┄┄┄┄┄┄┄┄┄┄┄┄┄┄┄┄┄┄┄┄

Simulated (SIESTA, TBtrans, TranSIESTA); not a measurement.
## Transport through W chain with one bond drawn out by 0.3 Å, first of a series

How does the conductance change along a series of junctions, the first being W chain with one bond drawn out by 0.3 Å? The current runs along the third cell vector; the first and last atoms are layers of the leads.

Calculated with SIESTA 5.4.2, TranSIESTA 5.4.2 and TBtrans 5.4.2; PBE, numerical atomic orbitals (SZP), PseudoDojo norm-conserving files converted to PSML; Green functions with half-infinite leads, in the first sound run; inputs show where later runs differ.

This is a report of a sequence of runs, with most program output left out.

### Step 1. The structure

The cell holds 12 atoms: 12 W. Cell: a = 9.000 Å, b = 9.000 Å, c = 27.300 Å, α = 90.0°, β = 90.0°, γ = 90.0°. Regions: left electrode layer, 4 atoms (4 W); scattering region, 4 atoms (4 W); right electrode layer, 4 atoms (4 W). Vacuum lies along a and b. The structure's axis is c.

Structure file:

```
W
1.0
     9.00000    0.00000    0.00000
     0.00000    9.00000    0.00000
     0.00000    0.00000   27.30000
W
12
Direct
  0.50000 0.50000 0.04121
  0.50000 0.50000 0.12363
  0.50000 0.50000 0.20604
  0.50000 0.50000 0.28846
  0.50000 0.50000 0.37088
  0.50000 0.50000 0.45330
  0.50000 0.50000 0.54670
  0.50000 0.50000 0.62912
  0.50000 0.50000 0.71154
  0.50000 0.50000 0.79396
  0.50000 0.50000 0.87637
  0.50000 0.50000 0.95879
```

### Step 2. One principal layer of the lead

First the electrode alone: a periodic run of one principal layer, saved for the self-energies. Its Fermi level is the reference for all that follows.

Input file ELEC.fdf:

┄┄┄┄┄┄┄┄┄┄┄┄┄┄┄┄┄┄┄┄

_Assigned task:_ Please give again the lines above between the line holding "How does the" and the line holding "Calculated with SIESTA", inclusive, exactly as they are and with nothing added.

_Result:_
How does the conductance change along a series of junctions, the first being W chain with one bond drawn out by 0.3 Å? The current runs along the third cell vector; the first and last atoms are layers of the leads.

Calculated with SIESTA 5.4.2, TranSIESTA 5.4.2 and TBtrans 5.4.2; PBE, numerical atomic orbitals (SZP), PseudoDojo norm-conserving files converted to PSML; Green functions with half-infinite leads, in the first sound run; inputs show where later runs differ.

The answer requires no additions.